▶ **WORK ORDER**
Please retype the listing below exactly, from its opening line through the line where "Long-wave Fourier components" appears.

····················

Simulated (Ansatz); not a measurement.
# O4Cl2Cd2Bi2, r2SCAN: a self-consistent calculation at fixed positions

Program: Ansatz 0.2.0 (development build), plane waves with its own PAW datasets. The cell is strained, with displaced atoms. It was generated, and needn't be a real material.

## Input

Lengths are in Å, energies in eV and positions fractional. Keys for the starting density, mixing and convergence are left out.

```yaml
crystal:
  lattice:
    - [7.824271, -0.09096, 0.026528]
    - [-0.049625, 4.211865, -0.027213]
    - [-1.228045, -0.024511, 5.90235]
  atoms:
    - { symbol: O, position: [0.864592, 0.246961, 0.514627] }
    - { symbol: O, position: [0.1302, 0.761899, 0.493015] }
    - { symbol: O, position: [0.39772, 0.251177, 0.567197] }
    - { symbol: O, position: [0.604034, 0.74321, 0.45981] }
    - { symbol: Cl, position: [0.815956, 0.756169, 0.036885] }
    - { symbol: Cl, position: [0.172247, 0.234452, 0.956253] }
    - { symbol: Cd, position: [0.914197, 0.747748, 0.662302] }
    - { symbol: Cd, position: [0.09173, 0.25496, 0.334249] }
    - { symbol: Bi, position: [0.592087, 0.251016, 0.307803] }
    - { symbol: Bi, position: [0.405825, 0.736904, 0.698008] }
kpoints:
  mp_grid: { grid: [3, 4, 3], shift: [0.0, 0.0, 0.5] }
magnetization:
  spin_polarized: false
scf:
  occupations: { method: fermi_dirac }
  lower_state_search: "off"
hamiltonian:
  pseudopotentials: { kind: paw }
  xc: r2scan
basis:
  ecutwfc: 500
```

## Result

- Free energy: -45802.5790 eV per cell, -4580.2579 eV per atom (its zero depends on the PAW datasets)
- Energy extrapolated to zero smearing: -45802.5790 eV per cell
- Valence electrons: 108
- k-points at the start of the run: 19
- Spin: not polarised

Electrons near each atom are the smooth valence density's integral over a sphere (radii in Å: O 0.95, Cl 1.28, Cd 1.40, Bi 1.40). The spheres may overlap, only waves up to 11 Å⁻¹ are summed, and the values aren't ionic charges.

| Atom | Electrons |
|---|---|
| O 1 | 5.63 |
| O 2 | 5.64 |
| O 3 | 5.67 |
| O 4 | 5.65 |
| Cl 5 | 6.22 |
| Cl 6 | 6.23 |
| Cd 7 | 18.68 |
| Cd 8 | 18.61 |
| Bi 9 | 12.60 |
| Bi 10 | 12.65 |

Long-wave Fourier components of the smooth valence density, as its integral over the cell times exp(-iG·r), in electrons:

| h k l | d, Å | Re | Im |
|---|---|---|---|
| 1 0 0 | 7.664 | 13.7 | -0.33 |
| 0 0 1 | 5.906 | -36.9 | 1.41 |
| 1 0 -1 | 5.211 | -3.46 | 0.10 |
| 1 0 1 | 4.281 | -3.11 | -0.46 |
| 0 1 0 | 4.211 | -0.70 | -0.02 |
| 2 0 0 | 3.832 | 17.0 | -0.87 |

····················

▶ **PROBLEM SOLUTION**
Simulated (Ansatz); not a measurement.
# O4Cl2Cd2Bi2, r2SCAN: a self-consistent calculation at fixed positions

Program: Ansatz 0.2.0 (development build), plane waves with its own PAW datasets. The cell is strained, with displaced atoms. It was generated, and needn't be a real material.

## Input

Lengths are in Å, energies in eV and positions fractional. Keys for the starting density, mixing and convergence are left out.

```yaml
crystal:
  lattice:
    - [7.824271, -0.09096, 0.026528]
    - [-0.049625, 4.211865, -0.027213]
    - [-1.228045, -0.024511, 5.90235]
  atoms:
    - { symbol: O, position: [0.864592, 0.246961, 0.514627] }
    - { symbol: O, position: [0.1302, 0.761899, 0.493015] }
    - { symbol: O, position: [0.39772, 0.251177, 0.567197] }
    - { symbol: O, position: [0.604034, 0.74321, 0.45981] }
    - { symbol: Cl, position: [0.815956, 0.756169, 0.036885] }
    - { symbol: Cl, position: [0.172247, 0.234452, 0.956253] }
    - { symbol: Cd, position: [0.914197, 0.747748, 0.662302] }
    - { symbol: Cd, position: [0.09173, 0.25496, 0.334249] }
    - { symbol: Bi, position: [0.592087, 0.251016, 0.307803] }
    - { symbol: Bi, position: [0.405825, 0.736904, 0.698008] }
kpoints:
  mp_grid: { grid: [3, 4, 3], shift: [0.0, 0.0, 0.5] }
magnetization:
  spin_polarized: false
scf:
  occupations: { method: fermi_dirac }
  lower_state_search: "off"
hamiltonian:
  pseudopotentials: { kind: paw }
  xc: r2scan
basis:
  ecutwfc: 500
```

## Result

- Free energy: -45802.5790 eV per cell, -4580.2579 eV per atom (its zero depends on the PAW datasets)
- Energy extrapolated to zero smearing: -45802.5790 eV per cell
- Valence electrons: 108
- k-points at the start of the run: 19
- Spin: not polarised

Electrons near each atom are the smooth valence density's integral over a sphere (radii in Å: O 0.95, Cl 1.28, Cd 1.40, Bi 1.40). The spheres may overlap, only waves up to 11 Å⁻¹ are summed, and the values aren't ionic charges.

| Atom | Electrons |
|---|---|
| O 1 | 5.63 |
| O 2 | 5.64 |
| O 3 | 5.67 |
| O 4 | 5.65 |
| Cl 5 | 6.22 |
| Cl 6 | 6.23 |
| Cd 7 | 18.68 |
| Cd 8 | 18.61 |
| Bi 9 | 12.60 |
| Bi 10 | 12.65 |

Long-wave Fourier components of the smooth valence density, as its integral over the cell times exp(-iG·r), in electrons:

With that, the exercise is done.